■ ■ ■ ■
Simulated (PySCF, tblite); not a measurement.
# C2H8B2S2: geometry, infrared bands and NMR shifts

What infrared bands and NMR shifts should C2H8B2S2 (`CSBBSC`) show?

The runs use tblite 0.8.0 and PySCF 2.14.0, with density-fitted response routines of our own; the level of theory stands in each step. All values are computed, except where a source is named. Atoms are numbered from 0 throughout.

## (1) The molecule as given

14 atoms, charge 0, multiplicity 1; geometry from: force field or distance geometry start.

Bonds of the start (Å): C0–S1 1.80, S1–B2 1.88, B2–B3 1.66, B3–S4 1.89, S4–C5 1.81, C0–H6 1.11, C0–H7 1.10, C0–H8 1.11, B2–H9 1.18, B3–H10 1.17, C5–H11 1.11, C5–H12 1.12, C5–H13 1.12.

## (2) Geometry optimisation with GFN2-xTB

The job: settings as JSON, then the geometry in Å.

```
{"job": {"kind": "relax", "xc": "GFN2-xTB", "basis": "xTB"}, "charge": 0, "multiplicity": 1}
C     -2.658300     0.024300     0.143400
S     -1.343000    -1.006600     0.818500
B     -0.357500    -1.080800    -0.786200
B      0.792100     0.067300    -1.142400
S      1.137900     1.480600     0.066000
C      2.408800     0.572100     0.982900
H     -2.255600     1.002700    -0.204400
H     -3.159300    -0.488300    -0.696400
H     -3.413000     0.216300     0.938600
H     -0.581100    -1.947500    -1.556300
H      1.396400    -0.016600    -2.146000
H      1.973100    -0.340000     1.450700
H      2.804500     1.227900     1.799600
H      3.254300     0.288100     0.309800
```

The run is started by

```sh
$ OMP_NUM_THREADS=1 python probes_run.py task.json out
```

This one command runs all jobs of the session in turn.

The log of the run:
■ ■ ■ ■

The line containing "This one command" marks the end: copy exactly every line from the top of the data above down to it, that line included.

* **RESPONSE AREA**:
Simulated (PySCF, tblite); not a measurement.
# C2H8B2S2: geometry, infrared bands and NMR shifts

What infrared bands and NMR shifts should C2H8B2S2 (`CSBBSC`) show?

The runs use tblite 0.8.0 and PySCF 2.14.0, with density-fitted response routines of our own; the level of theory stands in each step. All values are computed, except where a source is named. Atoms are numbered from 0 throughout.

## (1) The molecule as given

14 atoms, charge 0, multiplicity 1; geometry from: force field or distance geometry start.

Bonds of the start (Å): C0–S1 1.80, S1–B2 1.88, B2–B3 1.66, B3–S4 1.89, S4–C5 1.81, C0–H6 1.11, C0–H7 1.10, C0–H8 1.11, B2–H9 1.18, B3–H10 1.17, C5–H11 1.11, C5–H12 1.12, C5–H13 1.12.

## (2) Geometry optimisation with GFN2-xTB

The job: settings as JSON, then the geometry in Å.

```
{"job": {"kind": "relax", "xc": "GFN2-xTB", "basis": "xTB"}, "charge": 0, "multiplicity": 1}
C     -2.658300     0.024300     0.143400
S     -1.343000    -1.006600     0.818500
B     -0.357500    -1.080800    -0.786200
B      0.792100     0.067300    -1.142400
S      1.137900     1.480600     0.066000
C      2.408800     0.572100     0.982900
H     -2.255600     1.002700    -0.204400
H     -3.159300    -0.488300    -0.696400
H     -3.413000     0.216300     0.938600
H     -0.581100    -1.947500    -1.556300
H      1.396400    -0.016600    -2.146000
H      1.973100    -0.340000     1.450700
H      2.804500     1.227900     1.799600
H      3.254300     0.288100     0.309800
```

The run is started by

```sh
$ OMP_NUM_THREADS=1 python probes_run.py task.json out
```

This one command runs all jobs of the session in turn.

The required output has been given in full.